§ **WORK ITEM**
Write out each record a second time, exactly.

§ **DATA EXTRACT**
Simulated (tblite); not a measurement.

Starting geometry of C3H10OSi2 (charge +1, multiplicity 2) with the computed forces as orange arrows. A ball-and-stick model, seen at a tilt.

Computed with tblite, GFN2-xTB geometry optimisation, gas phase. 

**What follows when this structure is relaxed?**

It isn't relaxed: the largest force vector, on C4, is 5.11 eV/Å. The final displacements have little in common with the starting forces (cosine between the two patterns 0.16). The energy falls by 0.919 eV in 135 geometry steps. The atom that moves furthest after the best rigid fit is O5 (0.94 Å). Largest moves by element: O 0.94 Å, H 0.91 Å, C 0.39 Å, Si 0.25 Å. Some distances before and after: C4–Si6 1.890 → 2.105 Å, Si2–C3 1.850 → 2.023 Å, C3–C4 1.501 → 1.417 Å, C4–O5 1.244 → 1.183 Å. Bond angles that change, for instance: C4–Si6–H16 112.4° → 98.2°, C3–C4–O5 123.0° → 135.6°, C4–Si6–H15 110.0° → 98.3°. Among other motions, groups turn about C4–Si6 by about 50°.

§ **YOUR SOLUTION**
Simulated (tblite); not a measurement.

Starting geometry of C3H10OSi2 (charge +1, multiplicity 2) with the computed forces as orange arrows. A ball-and-stick model, seen at a tilt.

Computed with tblite, GFN2-xTB geometry optimisation, gas phase. 

**What follows when this structure is relaxed?**

It isn't relaxed: the largest force vector, on C4, is 5.11 eV/Å. The final displacements have little in common with the starting forces (cosine between the two patterns 0.16). The energy falls by 0.919 eV in 135 geometry steps. The atom that moves furthest after the best rigid fit is O5 (0.94 Å). Largest moves by element: O 0.94 Å, H 0.91 Å, C 0.39 Å, Si 0.25 Å. Some distances before and after: C4–Si6 1.890 → 2.105 Å, Si2–C3 1.850 → 2.023 Å, C3–C4 1.501 → 1.417 Å, C4–O5 1.244 → 1.183 Å. Bond angles that change, for instance: C4–Si6–H16 112.4° → 98.2°, C3–C4–O5 123.0° → 135.6°, C4–Si6–H15 110.0° → 98.3°. Among other motions, groups turn about C4–Si6 by about 50°.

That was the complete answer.